§ **Exercise**
For the data below, give again exactly the lines from the one containing "Charge: 1 mol" through the one containing "1.15e-7 | 0.00210 |", both ends included, and no others.

§ **Extracted entries**
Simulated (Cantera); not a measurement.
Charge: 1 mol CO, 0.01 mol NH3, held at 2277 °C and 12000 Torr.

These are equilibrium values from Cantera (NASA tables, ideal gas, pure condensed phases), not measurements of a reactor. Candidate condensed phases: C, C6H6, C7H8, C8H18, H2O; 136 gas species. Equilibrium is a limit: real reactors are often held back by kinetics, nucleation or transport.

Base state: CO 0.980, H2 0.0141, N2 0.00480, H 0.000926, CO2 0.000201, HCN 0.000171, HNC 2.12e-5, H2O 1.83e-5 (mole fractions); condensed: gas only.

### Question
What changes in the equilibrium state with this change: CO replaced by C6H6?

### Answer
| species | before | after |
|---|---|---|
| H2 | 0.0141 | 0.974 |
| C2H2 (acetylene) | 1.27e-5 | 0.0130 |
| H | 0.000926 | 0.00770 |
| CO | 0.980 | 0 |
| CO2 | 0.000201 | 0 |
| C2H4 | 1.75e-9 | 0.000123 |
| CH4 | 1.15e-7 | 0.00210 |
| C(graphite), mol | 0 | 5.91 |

§ **Exercise response**
Charge: 1 mol CO, 0.01 mol NH3, held at 2277 °C and 12000 Torr.

These are equilibrium values from Cantera (NASA tables, ideal gas, pure condensed phases), not measurements of a reactor. Candidate condensed phases: C, C6H6, C7H8, C8H18, H2O; 136 gas species. Equilibrium is a limit: real reactors are often held back by kinetics, nucleation or transport.

Base state: CO 0.980, H2 0.0141, N2 0.00480, H 0.000926, CO2 0.000201, HCN 0.000171, HNC 2.12e-5, H2O 1.83e-5 (mole fractions); condensed: gas only.

### Question
What changes in the equilibrium state with this change: CO replaced by C6H6?

### Answer
| species | before | after |
|---|---|---|
| H2 | 0.0141 | 0.974 |
| C2H2 (acetylene) | 1.27e-5 | 0.0130 |
| H | 0.000926 | 0.00770 |
| CO | 0.980 | 0 |
| CO2 | 0.000201 | 0 |
| C2H4 | 1.75e-9 | 0.000123 |
| CH4 | 1.15e-7 | 0.00210 |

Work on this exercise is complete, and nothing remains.